══════

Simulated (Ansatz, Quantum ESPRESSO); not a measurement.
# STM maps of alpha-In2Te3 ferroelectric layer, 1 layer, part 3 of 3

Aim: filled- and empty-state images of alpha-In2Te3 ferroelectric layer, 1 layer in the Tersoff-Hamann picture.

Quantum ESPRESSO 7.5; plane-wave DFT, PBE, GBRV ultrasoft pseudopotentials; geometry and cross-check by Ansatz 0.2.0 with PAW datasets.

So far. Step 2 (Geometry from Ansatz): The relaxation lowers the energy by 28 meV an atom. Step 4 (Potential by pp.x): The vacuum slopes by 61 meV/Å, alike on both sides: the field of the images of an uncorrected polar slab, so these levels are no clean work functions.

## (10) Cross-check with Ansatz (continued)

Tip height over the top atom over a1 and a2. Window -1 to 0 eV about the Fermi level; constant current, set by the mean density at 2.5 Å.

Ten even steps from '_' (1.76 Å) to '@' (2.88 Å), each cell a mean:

══════

→ **Assigned task**: Beginning with the first line of the records above, reproduce each line exactly, ending at the line that contains "Aim: filled- and", and leave out everything else.

→ **Exercise solution**:
Simulated (Ansatz, Quantum ESPRESSO); not a measurement.
# STM maps of alpha-In2Te3 ferroelectric layer, 1 layer, part 3 of 3

Aim: filled- and empty-state images of alpha-In2Te3 ferroelectric layer, 1 layer in the Tersoff-Hamann picture.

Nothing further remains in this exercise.